- Required action: As the lines appear below, please set them down exactly, starting at the first and finishing with the one containing "Ge: stress against strain".

- Entries provided:
● ● ● ●

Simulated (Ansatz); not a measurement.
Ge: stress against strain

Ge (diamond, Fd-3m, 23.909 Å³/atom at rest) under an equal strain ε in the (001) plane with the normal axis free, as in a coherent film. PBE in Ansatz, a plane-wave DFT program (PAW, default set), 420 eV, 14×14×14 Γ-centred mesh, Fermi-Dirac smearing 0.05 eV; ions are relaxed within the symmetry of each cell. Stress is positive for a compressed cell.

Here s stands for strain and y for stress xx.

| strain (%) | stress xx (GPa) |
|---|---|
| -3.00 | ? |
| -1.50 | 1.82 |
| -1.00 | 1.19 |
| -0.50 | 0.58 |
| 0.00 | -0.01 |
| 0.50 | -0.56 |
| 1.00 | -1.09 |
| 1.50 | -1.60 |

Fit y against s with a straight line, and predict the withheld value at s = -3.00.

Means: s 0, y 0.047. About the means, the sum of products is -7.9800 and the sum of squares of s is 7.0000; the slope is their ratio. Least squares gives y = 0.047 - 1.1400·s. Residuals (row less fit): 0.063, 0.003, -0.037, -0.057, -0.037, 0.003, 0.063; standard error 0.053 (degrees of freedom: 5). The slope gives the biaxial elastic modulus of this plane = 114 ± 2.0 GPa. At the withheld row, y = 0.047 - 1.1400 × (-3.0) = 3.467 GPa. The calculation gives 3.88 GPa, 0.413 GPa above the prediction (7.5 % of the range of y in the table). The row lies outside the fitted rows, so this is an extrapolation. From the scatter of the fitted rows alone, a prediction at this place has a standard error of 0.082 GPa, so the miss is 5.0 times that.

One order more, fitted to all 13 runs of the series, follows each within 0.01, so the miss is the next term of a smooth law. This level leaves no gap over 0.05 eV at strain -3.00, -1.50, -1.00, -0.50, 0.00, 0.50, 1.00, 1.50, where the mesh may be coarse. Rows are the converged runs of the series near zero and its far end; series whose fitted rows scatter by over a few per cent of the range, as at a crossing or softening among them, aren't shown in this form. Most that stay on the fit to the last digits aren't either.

● ● ● ●

- Reply:
Simulated (Ansatz); not a measurement.
Ge: stress against strain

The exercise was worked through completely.